■ Assigned task ■
What you give back must match the records below exactly.

-- Opening Marker --

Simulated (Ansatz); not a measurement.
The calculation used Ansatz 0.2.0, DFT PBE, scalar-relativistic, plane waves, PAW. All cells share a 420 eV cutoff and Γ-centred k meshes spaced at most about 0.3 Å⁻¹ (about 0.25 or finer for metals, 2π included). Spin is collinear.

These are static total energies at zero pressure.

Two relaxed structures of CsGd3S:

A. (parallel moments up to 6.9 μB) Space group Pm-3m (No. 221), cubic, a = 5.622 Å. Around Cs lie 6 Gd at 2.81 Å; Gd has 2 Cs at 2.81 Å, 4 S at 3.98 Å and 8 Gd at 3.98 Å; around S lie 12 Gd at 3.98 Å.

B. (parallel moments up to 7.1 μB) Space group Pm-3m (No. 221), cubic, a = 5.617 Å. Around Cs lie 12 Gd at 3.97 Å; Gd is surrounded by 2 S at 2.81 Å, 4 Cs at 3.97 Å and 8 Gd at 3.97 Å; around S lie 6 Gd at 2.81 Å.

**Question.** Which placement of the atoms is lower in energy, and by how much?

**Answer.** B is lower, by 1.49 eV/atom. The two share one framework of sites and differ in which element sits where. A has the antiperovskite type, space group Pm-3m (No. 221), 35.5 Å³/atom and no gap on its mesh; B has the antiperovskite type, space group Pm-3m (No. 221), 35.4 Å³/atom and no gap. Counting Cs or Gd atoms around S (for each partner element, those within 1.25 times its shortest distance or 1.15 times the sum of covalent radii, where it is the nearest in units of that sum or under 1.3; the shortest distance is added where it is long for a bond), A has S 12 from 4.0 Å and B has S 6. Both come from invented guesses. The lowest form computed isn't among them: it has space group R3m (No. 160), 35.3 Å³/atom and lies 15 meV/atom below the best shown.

-- Closing Marker --

■ Exercise solution ■
Simulated (Ansatz); not a measurement.
The calculation used Ansatz 0.2.0, DFT PBE, scalar-relativistic, plane waves, PAW. All cells share a 420 eV cutoff and Γ-centred k meshes spaced at most about 0.3 Å⁻¹ (about 0.25 or finer for metals, 2π included). Spin is collinear.

These are static total energies at zero pressure.

Two relaxed structures of CsGd3S:

A. (parallel moments up to 6.9 μB) Space group Pm-3m (No. 221), cubic, a = 5.622 Å. Around Cs lie 6 Gd at 2.81 Å; Gd has 2 Cs at 2.81 Å, 4 S at 3.98 Å and 8 Gd at 3.98 Å; around S lie 12 Gd at 3.98 Å.

B. (parallel moments up to 7.1 μB) Space group Pm-3m (No. 221), cubic, a = 5.617 Å. Around Cs lie 12 Gd at 3.97 Å; Gd is surrounded by 2 S at 2.81 Å, 4 Cs at 3.97 Å and 8 Gd at 3.97 Å; around S lie 6 Gd at 2.81 Å.

**Question.** Which placement of the atoms is lower in energy, and by how much?

**Answer.** B is lower, by 1.49 eV/atom. The two share one framework of sites and differ in which element sits where. A has the antiperovskite type, space group Pm-3m (No. 221), 35.5 Å³/atom and no gap on its mesh; B has the antiperovskite type, space group Pm-3m (No. 221), 35.4 Å³/atom and no gap. Counting Cs or Gd atoms around S (for each partner element, those within 1.25 times its shortest distance or 1.15 times the sum of covalent radii, where it is the nearest in units of that sum or under 1.3; the shortest distance is added where it is long for a bond), A has S 12 from 4.0 Å and B has S 6. Both come from invented guesses. The lowest form computed isn't among them: it has space group R3m (No. 160), 35.3 Å³/atom and lies 15 meV/atom below the best shown.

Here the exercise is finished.